Return the following entries exactly, word for word.

— Data extracts —
========================

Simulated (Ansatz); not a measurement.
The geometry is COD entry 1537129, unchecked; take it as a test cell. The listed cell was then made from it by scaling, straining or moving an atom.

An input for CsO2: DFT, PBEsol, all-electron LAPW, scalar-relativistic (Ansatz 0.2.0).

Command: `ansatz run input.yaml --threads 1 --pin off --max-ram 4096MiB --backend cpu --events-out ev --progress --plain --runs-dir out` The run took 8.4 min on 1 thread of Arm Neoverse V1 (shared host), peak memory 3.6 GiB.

========================

— Task answer —
Simulated (Ansatz); not a measurement.
The geometry is COD entry 1537129, unchecked; take it as a test cell. The listed cell was then made from it by scaling, straining or moving an atom.

An input for CsO2: DFT, PBEsol, all-electron LAPW, scalar-relativistic (Ansatz 0.2.0).

Command: `ansatz run input.yaml --threads 1 --pin off --max-ram 4096MiB --backend cpu --events-out ev --progress --plain --runs-dir out` The run took 8.4 min on 1 thread of Arm Neoverse V1 (shared host), peak memory 3.6 GiB.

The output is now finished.